##### Records supplied #####

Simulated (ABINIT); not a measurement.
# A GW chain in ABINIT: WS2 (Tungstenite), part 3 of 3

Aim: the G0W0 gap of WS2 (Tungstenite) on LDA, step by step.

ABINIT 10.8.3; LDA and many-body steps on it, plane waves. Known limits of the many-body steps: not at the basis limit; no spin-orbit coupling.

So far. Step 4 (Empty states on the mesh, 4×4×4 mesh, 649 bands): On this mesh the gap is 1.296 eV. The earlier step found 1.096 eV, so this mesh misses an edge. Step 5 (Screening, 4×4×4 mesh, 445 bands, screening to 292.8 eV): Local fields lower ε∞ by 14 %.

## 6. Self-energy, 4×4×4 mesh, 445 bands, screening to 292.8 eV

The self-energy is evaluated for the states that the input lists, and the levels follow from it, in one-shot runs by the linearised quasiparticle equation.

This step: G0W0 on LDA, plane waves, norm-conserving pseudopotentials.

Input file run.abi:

#####

## Task item
Extract each entry in full and write it down exactly.

## Solution
Simulated (ABINIT); not a measurement.
# A GW chain in ABINIT: WS2 (Tungstenite), part 3 of 3

Aim: the G0W0 gap of WS2 (Tungstenite) on LDA, step by step.

ABINIT 10.8.3; LDA and many-body steps on it, plane waves. Known limits of the many-body steps: not at the basis limit; no spin-orbit coupling.

So far. Step 4 (Empty states on the mesh, 4×4×4 mesh, 649 bands): On this mesh the gap is 1.296 eV. The earlier step found 1.096 eV, so this mesh misses an edge. Step 5 (Screening, 4×4×4 mesh, 445 bands, screening to 292.8 eV): Local fields lower ε∞ by 14 %.

## 6. Self-energy, 4×4×4 mesh, 445 bands, screening to 292.8 eV

The self-energy is evaluated for the states that the input lists, and the levels follow from it, in one-shot runs by the linearised quasiparticle equation.

This step: G0W0 on LDA, plane waves, norm-conserving pseudopotentials.

Input file run.abi:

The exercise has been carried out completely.